▶ **ACTIVITY**:
Find the line containing "- Valence electrons: 84" in the entries below. Restate it and each line after it, word for word, up to and including the line containing "1 | 16.92 | 5.93 |".

▶ **PROVIDED DATA**:
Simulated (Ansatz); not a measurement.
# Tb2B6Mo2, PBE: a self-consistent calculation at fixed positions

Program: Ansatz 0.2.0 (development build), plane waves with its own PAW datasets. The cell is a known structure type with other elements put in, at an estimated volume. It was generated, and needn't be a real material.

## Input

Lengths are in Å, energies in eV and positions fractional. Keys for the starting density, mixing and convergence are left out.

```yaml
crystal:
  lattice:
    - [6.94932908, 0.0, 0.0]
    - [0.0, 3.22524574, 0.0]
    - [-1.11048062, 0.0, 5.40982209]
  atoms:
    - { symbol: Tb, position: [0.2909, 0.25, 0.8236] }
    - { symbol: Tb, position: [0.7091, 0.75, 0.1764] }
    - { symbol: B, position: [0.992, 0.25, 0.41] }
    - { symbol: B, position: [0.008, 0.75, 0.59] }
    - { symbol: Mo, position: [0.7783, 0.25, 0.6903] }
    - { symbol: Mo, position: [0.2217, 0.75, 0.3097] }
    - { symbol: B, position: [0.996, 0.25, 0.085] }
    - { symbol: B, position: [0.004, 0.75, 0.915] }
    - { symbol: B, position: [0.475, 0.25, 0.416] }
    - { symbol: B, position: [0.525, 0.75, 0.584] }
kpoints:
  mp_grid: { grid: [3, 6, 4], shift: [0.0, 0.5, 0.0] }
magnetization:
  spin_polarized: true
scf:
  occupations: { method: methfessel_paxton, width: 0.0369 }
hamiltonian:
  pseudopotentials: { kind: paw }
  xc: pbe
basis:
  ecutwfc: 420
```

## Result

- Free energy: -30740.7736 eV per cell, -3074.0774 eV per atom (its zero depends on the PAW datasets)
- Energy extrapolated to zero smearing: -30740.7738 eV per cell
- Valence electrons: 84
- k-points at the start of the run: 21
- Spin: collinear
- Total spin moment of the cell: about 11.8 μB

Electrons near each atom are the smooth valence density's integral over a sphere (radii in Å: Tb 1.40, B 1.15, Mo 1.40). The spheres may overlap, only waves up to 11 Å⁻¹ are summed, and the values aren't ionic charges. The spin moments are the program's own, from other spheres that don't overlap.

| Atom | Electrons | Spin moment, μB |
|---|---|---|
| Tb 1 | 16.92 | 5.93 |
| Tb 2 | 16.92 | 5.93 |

▶ **RESPONSE BOX**:
- Valence electrons: 84
- k-points at the start of the run: 21
- Spin: collinear
- Total spin moment of the cell: about 11.8 μB

Electrons near each atom are the smooth valence density's integral over a sphere (radii in Å: Tb 1.40, B 1.15, Mo 1.40). The spheres may overlap, only waves up to 11 Å⁻¹ are summed, and the values aren't ionic charges. The spin moments are the program's own, from other spheres that don't overlap.

| Atom | Electrons | Spin moment, μB |
|---|---|---|
| Tb 1 | 16.92 | 5.93 |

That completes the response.